* EXERCISE: Write out, word for word, the first line of the data below and every line after it through the one containing "Question: Rank them by energy, lowest first.".

Start of ENTRIES SUPPLIED
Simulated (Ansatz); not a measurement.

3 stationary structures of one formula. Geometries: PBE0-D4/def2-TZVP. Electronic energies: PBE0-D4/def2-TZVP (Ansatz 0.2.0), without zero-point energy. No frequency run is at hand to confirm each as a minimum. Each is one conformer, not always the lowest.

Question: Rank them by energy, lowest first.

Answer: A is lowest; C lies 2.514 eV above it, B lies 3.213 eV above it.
End of ENTRIES SUPPLIED

* EXERCISE ANSWER:
Simulated (Ansatz); not a measurement.

3 stationary structures of one formula. Geometries: PBE0-D4/def2-TZVP. Electronic energies: PBE0-D4/def2-TZVP (Ansatz 0.2.0), without zero-point energy. No frequency run is at hand to confirm each as a minimum. Each is one conformer, not always the lowest.

Question: Rank them by energy, lowest first.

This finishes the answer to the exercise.